** REQUIREMENT **
Look below for the line holding "A constrained relaxation" and the line holding "Method: Ansatz, DFT". Repeat those two and everything between, exactly.

★ ★ ★ ★ ★ ★ ★

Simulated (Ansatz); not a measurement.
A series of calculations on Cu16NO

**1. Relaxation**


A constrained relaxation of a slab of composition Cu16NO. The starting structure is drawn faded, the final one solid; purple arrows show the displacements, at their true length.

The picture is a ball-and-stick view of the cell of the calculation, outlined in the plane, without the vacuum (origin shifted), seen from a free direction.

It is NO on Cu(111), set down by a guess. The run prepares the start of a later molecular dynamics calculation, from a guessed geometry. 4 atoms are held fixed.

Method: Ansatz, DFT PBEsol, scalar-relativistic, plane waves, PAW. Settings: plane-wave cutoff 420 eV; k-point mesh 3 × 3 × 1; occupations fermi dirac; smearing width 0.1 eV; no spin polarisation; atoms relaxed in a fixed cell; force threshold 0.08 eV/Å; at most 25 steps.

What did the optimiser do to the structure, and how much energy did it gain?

★ ★ ★ ★ ★ ★ ★

** SOLUTION **
A constrained relaxation of a slab of composition Cu16NO. The starting structure is drawn faded, the final one solid; purple arrows show the displacements, at their true length.

The picture is a ball-and-stick view of the cell of the calculation, outlined in the plane, without the vacuum (origin shifted), seen from a free direction.

It is NO on Cu(111), set down by a guess. The run prepares the start of a later molecular dynamics calculation, from a guessed geometry. 4 atoms are held fixed.

Method: Ansatz, DFT PBEsol, scalar-relativistic, plane waves, PAW. Settings: plane-wave cutoff 420 eV; k-point mesh 3 × 3 × 1; occupations fermi dirac; smearing width 0.1 eV; no spin polarisation; atoms relaxed in a fixed cell; force threshold 0.08 eV/Å; at most 25 steps.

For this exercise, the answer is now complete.